#### Activity
Using the data beneath this instruction, retype only the lines from the one that contains "Method: DFT, PBEsol, plane" down to the one that contains "What do the curves and the structures tell?", both included, exactly as they appear.

* * * * * * * * *

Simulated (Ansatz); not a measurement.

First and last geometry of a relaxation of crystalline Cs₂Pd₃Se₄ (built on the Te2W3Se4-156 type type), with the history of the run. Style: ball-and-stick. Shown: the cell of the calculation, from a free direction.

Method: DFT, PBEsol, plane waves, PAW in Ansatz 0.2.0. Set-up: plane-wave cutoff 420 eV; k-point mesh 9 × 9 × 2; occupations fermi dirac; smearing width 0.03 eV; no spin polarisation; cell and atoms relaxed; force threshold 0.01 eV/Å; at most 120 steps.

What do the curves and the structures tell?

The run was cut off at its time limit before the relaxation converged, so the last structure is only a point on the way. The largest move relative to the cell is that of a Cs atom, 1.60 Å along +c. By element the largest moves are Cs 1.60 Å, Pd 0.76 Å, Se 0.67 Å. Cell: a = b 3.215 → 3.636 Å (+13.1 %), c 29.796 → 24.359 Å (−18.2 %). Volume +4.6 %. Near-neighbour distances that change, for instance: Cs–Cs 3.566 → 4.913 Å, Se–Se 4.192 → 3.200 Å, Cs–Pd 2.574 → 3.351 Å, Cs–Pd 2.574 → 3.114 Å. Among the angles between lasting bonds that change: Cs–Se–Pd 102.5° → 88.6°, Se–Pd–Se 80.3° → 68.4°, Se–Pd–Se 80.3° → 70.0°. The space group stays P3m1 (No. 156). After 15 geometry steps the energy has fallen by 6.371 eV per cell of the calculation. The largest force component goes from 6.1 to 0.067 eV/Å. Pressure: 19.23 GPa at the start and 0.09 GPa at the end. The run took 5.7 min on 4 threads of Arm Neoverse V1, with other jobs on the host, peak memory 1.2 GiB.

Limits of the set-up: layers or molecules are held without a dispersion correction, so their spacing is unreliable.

* * * * * * * * *

#### Answer section
Method: DFT, PBEsol, plane waves, PAW in Ansatz 0.2.0. Set-up: plane-wave cutoff 420 eV; k-point mesh 9 × 9 × 2; occupations fermi dirac; smearing width 0.03 eV; no spin polarisation; cell and atoms relaxed; force threshold 0.01 eV/Å; at most 120 steps.

What do the curves and the structures tell?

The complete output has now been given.